Data supplied:
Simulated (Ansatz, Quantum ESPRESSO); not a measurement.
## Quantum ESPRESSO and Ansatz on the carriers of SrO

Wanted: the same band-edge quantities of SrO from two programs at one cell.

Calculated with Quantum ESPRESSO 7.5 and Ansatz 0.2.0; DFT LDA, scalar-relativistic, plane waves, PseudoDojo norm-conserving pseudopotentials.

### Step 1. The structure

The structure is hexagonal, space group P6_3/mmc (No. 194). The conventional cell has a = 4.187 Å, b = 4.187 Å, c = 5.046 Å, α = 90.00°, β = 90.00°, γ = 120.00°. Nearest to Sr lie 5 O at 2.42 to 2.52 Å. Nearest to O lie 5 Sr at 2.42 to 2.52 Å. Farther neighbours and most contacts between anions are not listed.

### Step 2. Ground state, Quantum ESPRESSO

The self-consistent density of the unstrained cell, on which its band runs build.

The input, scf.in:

Work item: Beginning with the first line of the entries, repeat each line exactly until you have reproduced the one containing "Wanted: the same", and add nothing further.

Expected answer:
Simulated (Ansatz, Quantum ESPRESSO); not a measurement.
## Quantum ESPRESSO and Ansatz on the carriers of SrO

Wanted: the same band-edge quantities of SrO from two programs at one cell.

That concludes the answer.